Please write out all of the entries exactly as they appear.

━━━━━━━━━━━━━━━━
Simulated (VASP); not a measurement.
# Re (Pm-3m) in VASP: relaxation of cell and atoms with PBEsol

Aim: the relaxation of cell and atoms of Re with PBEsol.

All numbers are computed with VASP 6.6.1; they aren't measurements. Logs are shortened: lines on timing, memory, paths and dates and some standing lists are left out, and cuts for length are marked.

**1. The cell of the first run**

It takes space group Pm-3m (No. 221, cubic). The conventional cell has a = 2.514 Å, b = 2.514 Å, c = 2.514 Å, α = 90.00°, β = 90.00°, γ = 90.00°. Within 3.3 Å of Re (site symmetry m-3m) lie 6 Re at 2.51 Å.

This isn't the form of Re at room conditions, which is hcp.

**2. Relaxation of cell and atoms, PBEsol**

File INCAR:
━━━━━━━━━━━━━━━━

TASK SOLUTION:
Simulated (VASP); not a measurement.
# Re (Pm-3m) in VASP: relaxation of cell and atoms with PBEsol

Aim: the relaxation of cell and atoms of Re with PBEsol.

All numbers are computed with VASP 6.6.1; they aren't measurements. Logs are shortened: lines on timing, memory, paths and dates and some standing lists are left out, and cuts for length are marked.

**1. The cell of the first run**

It takes space group Pm-3m (No. 221, cubic). The conventional cell has a = 2.514 Å, b = 2.514 Å, c = 2.514 Å, α = 90.00°, β = 90.00°, γ = 90.00°. Within 3.3 Å of Re (site symmetry m-3m) lie 6 Re at 2.51 Å.

This isn't the form of Re at room conditions, which is hcp.

**2. Relaxation of cell and atoms, PBEsol**

File INCAR:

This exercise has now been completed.